Work request: Here is the listing. Print it exactly.

Extracted data:
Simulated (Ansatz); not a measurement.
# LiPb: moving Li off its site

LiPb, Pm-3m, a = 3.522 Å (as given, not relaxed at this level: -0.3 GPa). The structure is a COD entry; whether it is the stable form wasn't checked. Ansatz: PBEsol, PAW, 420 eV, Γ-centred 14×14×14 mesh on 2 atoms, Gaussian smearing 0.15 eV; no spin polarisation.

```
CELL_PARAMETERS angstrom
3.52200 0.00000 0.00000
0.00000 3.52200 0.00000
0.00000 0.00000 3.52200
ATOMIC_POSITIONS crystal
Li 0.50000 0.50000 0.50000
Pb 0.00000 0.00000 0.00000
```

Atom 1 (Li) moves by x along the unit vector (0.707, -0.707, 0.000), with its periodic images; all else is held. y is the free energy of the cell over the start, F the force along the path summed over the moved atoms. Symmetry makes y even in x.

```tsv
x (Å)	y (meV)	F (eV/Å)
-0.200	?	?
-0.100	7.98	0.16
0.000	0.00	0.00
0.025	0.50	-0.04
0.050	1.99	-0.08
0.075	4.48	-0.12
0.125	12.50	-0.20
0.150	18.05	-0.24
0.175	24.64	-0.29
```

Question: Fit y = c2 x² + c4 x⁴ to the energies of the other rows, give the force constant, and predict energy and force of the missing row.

Written solution:
Simulated (Ansatz); not a measurement.
# LiPb: moving Li off its site

LiPb, Pm-3m, a = 3.522 Å (as given, not relaxed at this level: -0.3 GPa). The structure is a COD entry; whether it is the stable form wasn't checked. Ansatz: PBEsol, PAW, 420 eV, Γ-centred 14×14×14 mesh on 2 atoms, Gaussian smearing 0.15 eV; no spin polarisation.

```
CELL_PARAMETERS angstrom
3.52200 0.00000 0.00000
0.00000 3.52200 0.00000
0.00000 0.00000 3.52200
ATOMIC_POSITIONS crystal
Li 0.50000 0.50000 0.50000
Pb 0.00000 0.00000 0.00000
```

Atom 1 (Li) moves by x along the unit vector (0.707, -0.707, 0.000), with its periodic images; all else is held. y is the free energy of the cell over the start, F the force along the path summed over the moved atoms. Symmetry makes y even in x.

```tsv
x (Å)	y (meV)	F (eV/Å)
-0.200	?	?
-0.100	7.98	0.16
0.000	0.00	0.00
0.025	0.50	-0.04
0.050	1.99	-0.08
0.075	4.48	-0.12
0.125	12.50	-0.20
0.150	18.05	-0.24
0.175	24.64	-0.29
```

Question: Fit y = c2 x² + c4 x⁴ to the energies of the other rows, give the force constant, and predict energy and force of the missing row.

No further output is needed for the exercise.